MATERIAL SUPPLIED:
»»

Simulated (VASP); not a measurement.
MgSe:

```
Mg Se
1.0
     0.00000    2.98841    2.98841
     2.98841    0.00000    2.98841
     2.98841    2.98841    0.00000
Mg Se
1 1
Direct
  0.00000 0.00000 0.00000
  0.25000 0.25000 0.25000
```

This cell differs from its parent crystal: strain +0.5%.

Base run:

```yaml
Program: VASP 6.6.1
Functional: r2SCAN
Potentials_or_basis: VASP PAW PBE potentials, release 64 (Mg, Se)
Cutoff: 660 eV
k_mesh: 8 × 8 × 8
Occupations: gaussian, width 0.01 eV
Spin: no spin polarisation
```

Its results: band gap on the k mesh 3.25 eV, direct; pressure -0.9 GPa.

««

Could you retype all of the entries, leaving every character unchanged?

Simulated (VASP); not a measurement.
MgSe:

```
Mg Se
1.0
     0.00000    2.98841    2.98841
     2.98841    0.00000    2.98841
     2.98841    2.98841    0.00000
Mg Se
1 1
Direct
  0.00000 0.00000 0.00000
  0.25000 0.25000 0.25000
```

This cell differs from its parent crystal: strain +0.5%.

Base run:

```yaml
Program: VASP 6.6.1
Functional: r2SCAN
Potentials_or_basis: VASP PAW PBE potentials, release 64 (Mg, Se)
Cutoff: 660 eV
k_mesh: 8 × 8 × 8
Occupations: gaussian, width 0.01 eV
Spin: no spin polarisation
```

Its results: band gap on the k mesh 3.25 eV, direct; pressure -0.9 GPa.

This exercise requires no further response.